■ **Data listing**
=== Begin Enclosure ===
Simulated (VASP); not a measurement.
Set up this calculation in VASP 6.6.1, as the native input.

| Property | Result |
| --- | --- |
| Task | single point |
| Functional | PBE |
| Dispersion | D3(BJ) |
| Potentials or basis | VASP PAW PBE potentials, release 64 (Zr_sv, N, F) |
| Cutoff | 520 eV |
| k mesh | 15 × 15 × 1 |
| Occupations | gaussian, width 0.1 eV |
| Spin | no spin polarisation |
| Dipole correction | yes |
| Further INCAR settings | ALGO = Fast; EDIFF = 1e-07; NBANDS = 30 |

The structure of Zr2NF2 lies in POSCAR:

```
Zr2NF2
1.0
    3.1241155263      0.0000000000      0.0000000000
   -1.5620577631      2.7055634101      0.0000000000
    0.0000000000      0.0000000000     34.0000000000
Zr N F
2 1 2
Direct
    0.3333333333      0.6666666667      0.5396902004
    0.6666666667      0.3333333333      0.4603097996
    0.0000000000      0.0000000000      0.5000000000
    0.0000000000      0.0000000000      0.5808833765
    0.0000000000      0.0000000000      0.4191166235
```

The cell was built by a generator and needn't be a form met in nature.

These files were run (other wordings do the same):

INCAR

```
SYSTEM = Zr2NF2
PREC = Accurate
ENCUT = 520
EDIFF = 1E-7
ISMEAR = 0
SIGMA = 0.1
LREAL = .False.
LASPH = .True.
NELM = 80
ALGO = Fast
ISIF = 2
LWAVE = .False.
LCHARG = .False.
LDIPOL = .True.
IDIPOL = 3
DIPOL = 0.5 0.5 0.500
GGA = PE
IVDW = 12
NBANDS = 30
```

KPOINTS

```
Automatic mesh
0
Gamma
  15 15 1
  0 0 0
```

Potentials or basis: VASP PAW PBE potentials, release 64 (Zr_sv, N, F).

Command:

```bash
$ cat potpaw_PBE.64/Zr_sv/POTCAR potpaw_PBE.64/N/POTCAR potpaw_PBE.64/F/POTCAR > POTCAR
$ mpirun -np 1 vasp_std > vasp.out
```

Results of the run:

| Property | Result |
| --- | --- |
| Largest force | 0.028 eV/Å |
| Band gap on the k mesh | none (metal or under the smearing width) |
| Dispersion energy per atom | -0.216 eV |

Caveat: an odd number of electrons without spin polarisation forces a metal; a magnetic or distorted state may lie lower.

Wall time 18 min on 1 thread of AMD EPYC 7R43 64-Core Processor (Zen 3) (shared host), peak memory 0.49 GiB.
=== End Enclosure ===

■ **Brief**
The line containing "Cutoff | 520 eV |" marks the end: copy exactly every line from the top of the data above down to it, that line included.

■ **Task output**
Simulated (VASP); not a measurement.
Set up this calculation in VASP 6.6.1, as the native input.

| Property | Result |
| --- | --- |
| Task | single point |
| Functional | PBE |
| Dispersion | D3(BJ) |
| Potentials or basis | VASP PAW PBE potentials, release 64 (Zr_sv, N, F) |
| Cutoff | 520 eV |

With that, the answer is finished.